__ACTIVITY__. Once you have read the records below, write them all out exactly as given.

::::::::

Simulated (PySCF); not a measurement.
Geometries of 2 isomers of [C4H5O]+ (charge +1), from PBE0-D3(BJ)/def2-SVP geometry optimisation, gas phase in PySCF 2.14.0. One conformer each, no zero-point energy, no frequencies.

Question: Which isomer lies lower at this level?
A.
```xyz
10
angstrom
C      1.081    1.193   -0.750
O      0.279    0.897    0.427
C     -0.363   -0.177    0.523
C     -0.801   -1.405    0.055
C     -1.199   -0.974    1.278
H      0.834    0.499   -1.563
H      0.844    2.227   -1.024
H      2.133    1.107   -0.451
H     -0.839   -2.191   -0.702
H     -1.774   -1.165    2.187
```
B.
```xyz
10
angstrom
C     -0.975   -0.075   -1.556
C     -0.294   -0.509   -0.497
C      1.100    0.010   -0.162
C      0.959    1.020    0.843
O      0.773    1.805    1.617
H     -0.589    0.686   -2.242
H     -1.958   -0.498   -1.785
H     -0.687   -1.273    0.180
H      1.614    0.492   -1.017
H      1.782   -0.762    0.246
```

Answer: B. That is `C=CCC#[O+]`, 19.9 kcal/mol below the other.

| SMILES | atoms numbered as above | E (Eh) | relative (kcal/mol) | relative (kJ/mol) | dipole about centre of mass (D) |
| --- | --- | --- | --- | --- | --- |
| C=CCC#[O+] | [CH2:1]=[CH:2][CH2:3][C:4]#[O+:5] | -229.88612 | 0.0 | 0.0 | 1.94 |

::::::::

__EXERCISE ANSWER__.
Simulated (PySCF); not a measurement.
Geometries of 2 isomers of [C4H5O]+ (charge +1), from PBE0-D3(BJ)/def2-SVP geometry optimisation, gas phase in PySCF 2.14.0. One conformer each, no zero-point energy, no frequencies.

Question: Which isomer lies lower at this level?
A.
```xyz
10
angstrom
C      1.081    1.193   -0.750
O      0.279    0.897    0.427
C     -0.363   -0.177    0.523
C     -0.801   -1.405    0.055
C     -1.199   -0.974    1.278
H      0.834    0.499   -1.563
H      0.844    2.227   -1.024
H      2.133    1.107   -0.451
H     -0.839   -2.191   -0.702
H     -1.774   -1.165    2.187
```
B.
```xyz
10
angstrom
C     -0.975   -0.075   -1.556
C     -0.294   -0.509   -0.497
C      1.100    0.010   -0.162
C      0.959    1.020    0.843
O      0.773    1.805    1.617
H     -0.589    0.686   -2.242
H     -1.958   -0.498   -1.785
H     -0.687   -1.273    0.180
H      1.614    0.492   -1.017
H      1.782   -0.762    0.246
```

Answer: B. That is `C=CCC#[O+]`, 19.9 kcal/mol below the other.

| SMILES | atoms numbered as above | E (Eh) | relative (kcal/mol) | relative (kJ/mol) | dipole about centre of mass (D) |
| --- | --- | --- | --- | --- | --- |
| C=CCC#[O+] | [CH2:1]=[CH:2][CH2:3][C:4]#[O+:5] | -229.88612 | 0.0 | 0.0 | 1.94 |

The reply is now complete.